▸ Work item
From the top of the records below down to the line containing "Output of the", reproduce every line exactly.

▸ Data supplied
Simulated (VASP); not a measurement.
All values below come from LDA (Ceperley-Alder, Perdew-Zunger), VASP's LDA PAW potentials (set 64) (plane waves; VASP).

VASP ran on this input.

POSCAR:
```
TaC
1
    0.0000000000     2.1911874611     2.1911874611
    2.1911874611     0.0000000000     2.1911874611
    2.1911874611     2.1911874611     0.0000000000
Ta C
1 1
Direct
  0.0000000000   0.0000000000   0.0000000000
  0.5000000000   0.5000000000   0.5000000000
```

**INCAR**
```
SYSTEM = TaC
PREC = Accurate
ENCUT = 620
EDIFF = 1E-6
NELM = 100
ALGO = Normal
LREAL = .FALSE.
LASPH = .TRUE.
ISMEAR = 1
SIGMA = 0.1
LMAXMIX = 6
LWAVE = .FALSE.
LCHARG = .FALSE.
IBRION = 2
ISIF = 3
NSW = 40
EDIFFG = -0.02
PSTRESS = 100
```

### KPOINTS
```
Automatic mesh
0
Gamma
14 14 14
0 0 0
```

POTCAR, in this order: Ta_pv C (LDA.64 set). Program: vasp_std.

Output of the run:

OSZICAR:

▸ Exercise result
Simulated (VASP); not a measurement.
All values below come from LDA (Ceperley-Alder, Perdew-Zunger), VASP's LDA PAW potentials (set 64) (plane waves; VASP).

VASP ran on this input.

POSCAR:
```
TaC
1
    0.0000000000     2.1911874611     2.1911874611
    2.1911874611     0.0000000000     2.1911874611
    2.1911874611     2.1911874611     0.0000000000
Ta C
1 1
Direct
  0.0000000000   0.0000000000   0.0000000000
  0.5000000000   0.5000000000   0.5000000000
```

**INCAR**
```
SYSTEM = TaC
PREC = Accurate
ENCUT = 620
EDIFF = 1E-6
NELM = 100
ALGO = Normal
LREAL = .FALSE.
LASPH = .TRUE.
ISMEAR = 1
SIGMA = 0.1
LMAXMIX = 6
LWAVE = .FALSE.
LCHARG = .FALSE.
IBRION = 2
ISIF = 3
NSW = 40
EDIFFG = -0.02
PSTRESS = 100
```

### KPOINTS
```
Automatic mesh
0
Gamma
14 14 14
0 0 0
```

POTCAR, in this order: Ta_pv C (LDA.64 set). Program: vasp_std.

Output of the run:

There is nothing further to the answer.